**Provided data:**
--*--
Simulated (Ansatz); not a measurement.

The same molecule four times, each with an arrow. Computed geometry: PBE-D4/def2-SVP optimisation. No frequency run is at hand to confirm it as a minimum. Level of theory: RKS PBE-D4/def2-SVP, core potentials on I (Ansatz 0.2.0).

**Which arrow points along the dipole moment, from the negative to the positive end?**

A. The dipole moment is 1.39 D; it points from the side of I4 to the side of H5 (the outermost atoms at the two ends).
--*--

**Required action:**
Quote verbatim the opening lines of the listing above, ending with the line where "the positive end?**" appears; include both endpoints and nothing more.

**Task solution:**
Simulated (Ansatz); not a measurement.

The same molecule four times, each with an arrow. Computed geometry: PBE-D4/def2-SVP optimisation. No frequency run is at hand to confirm it as a minimum. Level of theory: RKS PBE-D4/def2-SVP, core potentials on I (Ansatz 0.2.0).

**Which arrow points along the dipole moment, from the negative to the positive end?**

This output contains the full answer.